RECORDS SUPPLIED
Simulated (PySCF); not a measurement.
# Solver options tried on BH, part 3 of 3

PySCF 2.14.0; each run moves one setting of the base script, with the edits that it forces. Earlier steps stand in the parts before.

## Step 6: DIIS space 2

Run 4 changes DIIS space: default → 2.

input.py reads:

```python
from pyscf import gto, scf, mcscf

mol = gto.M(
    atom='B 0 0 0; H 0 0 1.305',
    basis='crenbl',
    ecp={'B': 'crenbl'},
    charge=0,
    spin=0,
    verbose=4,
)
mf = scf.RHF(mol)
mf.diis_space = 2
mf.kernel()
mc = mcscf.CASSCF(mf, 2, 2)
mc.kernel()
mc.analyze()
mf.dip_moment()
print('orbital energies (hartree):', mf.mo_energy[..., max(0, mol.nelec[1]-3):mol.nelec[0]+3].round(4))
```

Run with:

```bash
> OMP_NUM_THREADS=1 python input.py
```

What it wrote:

ACTIVITY
Return the complete material exactly as it appears.

EXERCISE ANSWER
Simulated (PySCF); not a measurement.
# Solver options tried on BH, part 3 of 3

PySCF 2.14.0; each run moves one setting of the base script, with the edits that it forces. Earlier steps stand in the parts before.

## Step 6: DIIS space 2

Run 4 changes DIIS space: default → 2.

input.py reads:

```python
from pyscf import gto, scf, mcscf

mol = gto.M(
    atom='B 0 0 0; H 0 0 1.305',
    basis='crenbl',
    ecp={'B': 'crenbl'},
    charge=0,
    spin=0,
    verbose=4,
)
mf = scf.RHF(mol)
mf.diis_space = 2
mf.kernel()
mc = mcscf.CASSCF(mf, 2, 2)
mc.kernel()
mc.analyze()
mf.dip_moment()
print('orbital energies (hartree):', mf.mo_energy[..., max(0, mol.nelec[1]-3):mol.nelec[0]+3].round(4))
```

Run with:

```bash
> OMP_NUM_THREADS=1 python input.py
```

What it wrote:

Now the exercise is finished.